Using the exact wording, repeat every line of the material.

--------------------------------

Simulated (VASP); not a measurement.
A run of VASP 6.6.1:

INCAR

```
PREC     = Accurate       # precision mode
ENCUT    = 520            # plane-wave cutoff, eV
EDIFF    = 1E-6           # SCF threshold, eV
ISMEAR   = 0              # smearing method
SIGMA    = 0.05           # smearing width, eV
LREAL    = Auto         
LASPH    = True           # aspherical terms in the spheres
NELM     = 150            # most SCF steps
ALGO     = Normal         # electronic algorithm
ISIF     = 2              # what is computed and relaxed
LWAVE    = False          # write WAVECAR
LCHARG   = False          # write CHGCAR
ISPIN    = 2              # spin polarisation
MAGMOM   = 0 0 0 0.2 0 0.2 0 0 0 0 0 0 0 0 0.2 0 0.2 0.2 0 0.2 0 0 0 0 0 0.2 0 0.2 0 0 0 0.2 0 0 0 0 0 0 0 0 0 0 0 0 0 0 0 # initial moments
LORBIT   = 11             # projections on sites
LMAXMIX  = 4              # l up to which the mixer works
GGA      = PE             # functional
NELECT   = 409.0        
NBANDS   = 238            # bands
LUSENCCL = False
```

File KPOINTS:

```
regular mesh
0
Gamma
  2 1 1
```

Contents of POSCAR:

--------------------------------

Written solution:
Simulated (VASP); not a measurement.
A run of VASP 6.6.1:

INCAR

```
PREC     = Accurate       # precision mode
ENCUT    = 520            # plane-wave cutoff, eV
EDIFF    = 1E-6           # SCF threshold, eV
ISMEAR   = 0              # smearing method
SIGMA    = 0.05           # smearing width, eV
LREAL    = Auto         
LASPH    = True           # aspherical terms in the spheres
NELM     = 150            # most SCF steps
ALGO     = Normal         # electronic algorithm
ISIF     = 2              # what is computed and relaxed
LWAVE    = False          # write WAVECAR
LCHARG   = False          # write CHGCAR
ISPIN    = 2              # spin polarisation
MAGMOM   = 0 0 0 0.2 0 0.2 0 0 0 0 0 0 0 0 0.2 0 0.2 0.2 0 0.2 0 0 0 0 0 0.2 0 0.2 0 0 0 0.2 0 0 0 0 0 0 0 0 0 0 0 0 0 0 0 # initial moments
LORBIT   = 11             # projections on sites
LMAXMIX  = 4              # l up to which the mixer works
GGA      = PE             # functional
NELECT   = 409.0        
NBANDS   = 238            # bands
LUSENCCL = False
```

File KPOINTS:

```
regular mesh
0
Gamma
  2 1 1
```

Contents of POSCAR:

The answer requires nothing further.